==== Recorded data
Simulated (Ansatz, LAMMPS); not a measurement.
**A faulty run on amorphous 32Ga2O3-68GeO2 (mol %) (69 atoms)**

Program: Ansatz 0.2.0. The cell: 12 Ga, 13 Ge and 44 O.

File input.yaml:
========

### Work order
Return the whole listing exactly, with every line included.

### Written response
Simulated (Ansatz, LAMMPS); not a measurement.
**A faulty run on amorphous 32Ga2O3-68GeO2 (mol %) (69 atoms)**

Program: Ansatz 0.2.0. The cell: 12 Ga, 13 Ge and 44 O.

File input.yaml:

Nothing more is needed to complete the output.